### Data shown
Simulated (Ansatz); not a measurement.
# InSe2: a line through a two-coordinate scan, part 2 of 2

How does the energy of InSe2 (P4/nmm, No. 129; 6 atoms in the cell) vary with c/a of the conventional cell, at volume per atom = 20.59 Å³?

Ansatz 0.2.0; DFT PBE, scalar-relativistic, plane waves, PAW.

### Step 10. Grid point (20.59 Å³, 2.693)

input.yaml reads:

### Work task
Every entry needs to be written out again, exactly as given.

### Your solution
Simulated (Ansatz); not a measurement.
# InSe2: a line through a two-coordinate scan, part 2 of 2

How does the energy of InSe2 (P4/nmm, No. 129; 6 atoms in the cell) vary with c/a of the conventional cell, at volume per atom = 20.59 Å³?

Ansatz 0.2.0; DFT PBE, scalar-relativistic, plane waves, PAW.

### Step 10. Grid point (20.59 Å³, 2.693)

input.yaml reads:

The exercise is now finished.